_Dataset_
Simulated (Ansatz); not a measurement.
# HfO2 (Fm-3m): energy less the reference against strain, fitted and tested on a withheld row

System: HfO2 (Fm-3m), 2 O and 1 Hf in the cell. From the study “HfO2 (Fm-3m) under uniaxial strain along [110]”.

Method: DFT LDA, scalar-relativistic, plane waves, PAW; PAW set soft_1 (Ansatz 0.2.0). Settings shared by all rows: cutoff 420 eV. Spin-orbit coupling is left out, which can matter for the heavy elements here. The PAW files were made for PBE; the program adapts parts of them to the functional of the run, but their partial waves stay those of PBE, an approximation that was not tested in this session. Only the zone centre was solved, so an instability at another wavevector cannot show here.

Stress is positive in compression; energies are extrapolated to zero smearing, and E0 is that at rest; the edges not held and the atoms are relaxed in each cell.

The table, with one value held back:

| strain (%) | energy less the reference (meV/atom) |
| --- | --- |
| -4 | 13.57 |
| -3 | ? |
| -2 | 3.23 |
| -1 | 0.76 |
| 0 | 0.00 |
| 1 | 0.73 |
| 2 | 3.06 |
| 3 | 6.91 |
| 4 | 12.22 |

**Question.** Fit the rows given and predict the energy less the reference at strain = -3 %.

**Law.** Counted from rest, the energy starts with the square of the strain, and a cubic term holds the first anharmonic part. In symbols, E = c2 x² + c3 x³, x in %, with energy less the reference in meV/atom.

_Work task_
Repeat, character for character, the lines of the material above from the line with "The table, with" through the line with "strain = -3 %.".

_Exercise answer_
The table, with one value held back:

| strain (%) | energy less the reference (meV/atom) |
| --- | --- |
| -4 | 13.57 |
| -3 | ? |
| -2 | 3.23 |
| -1 | 0.76 |
| 0 | 0.00 |
| 1 | 0.73 |
| 2 | 3.06 |
| 3 | 6.91 |
| 4 | 12.22 |

**Question.** Fit the rows given and predict the energy less the reference at strain = -3 %.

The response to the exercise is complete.